Record set =>
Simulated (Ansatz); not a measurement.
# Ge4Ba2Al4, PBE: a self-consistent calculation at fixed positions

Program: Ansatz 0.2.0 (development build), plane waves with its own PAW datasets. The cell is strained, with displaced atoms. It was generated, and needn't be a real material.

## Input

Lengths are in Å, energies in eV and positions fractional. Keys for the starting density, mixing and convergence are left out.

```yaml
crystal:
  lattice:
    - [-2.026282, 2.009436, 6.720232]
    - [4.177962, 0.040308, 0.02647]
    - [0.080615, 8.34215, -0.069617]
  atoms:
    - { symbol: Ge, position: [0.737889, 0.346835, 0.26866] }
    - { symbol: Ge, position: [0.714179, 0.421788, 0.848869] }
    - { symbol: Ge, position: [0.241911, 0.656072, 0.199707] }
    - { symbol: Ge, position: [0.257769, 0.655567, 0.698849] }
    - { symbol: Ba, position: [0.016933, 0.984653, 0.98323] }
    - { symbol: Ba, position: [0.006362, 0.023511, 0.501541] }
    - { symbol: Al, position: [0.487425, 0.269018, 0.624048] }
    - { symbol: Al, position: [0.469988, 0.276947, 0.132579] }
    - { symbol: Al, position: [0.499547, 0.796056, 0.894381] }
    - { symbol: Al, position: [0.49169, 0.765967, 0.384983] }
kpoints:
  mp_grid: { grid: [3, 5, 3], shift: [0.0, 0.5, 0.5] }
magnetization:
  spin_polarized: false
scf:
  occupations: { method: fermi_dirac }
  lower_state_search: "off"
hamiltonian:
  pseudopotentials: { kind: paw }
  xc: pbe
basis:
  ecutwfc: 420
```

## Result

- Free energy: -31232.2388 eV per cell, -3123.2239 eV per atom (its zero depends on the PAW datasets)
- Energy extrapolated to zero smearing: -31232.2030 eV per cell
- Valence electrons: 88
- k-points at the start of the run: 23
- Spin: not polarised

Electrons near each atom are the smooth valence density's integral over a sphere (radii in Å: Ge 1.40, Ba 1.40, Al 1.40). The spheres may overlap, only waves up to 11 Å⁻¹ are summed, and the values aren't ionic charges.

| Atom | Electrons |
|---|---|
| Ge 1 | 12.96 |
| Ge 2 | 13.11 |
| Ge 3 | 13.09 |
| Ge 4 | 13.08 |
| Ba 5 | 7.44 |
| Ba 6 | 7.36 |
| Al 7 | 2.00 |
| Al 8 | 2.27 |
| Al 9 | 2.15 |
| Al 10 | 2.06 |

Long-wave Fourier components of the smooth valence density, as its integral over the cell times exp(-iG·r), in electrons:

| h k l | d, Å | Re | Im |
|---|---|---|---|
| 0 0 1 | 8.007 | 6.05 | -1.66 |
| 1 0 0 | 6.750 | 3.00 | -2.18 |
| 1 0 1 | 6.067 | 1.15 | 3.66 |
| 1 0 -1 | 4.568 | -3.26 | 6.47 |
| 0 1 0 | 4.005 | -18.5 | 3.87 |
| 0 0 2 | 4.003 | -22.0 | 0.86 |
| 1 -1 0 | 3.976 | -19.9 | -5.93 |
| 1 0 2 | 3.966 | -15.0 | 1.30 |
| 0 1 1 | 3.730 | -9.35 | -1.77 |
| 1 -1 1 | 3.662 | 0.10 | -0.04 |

Assignment =>
Reproduce, character for character, only the lines of the preceding data that start at the line with "Al 8 | 2.27 |" and end at the line with "-9.35 | -1.77 |", both included.

Solution =>
| Al 8 | 2.27 |
| Al 9 | 2.15 |
| Al 10 | 2.06 |

Long-wave Fourier components of the smooth valence density, as its integral over the cell times exp(-iG·r), in electrons:

| h k l | d, Å | Re | Im |
|---|---|---|---|
| 0 0 1 | 8.007 | 6.05 | -1.66 |
| 1 0 0 | 6.750 | 3.00 | -2.18 |
| 1 0 1 | 6.067 | 1.15 | 3.66 |
| 1 0 -1 | 4.568 | -3.26 | 6.47 |
| 0 1 0 | 4.005 | -18.5 | 3.87 |
| 0 0 2 | 4.003 | -22.0 | 0.86 |
| 1 -1 0 | 3.976 | -19.9 | -5.93 |
| 1 0 2 | 3.966 | -15.0 | 1.30 |
| 0 1 1 | 3.730 | -9.35 | -1.77 |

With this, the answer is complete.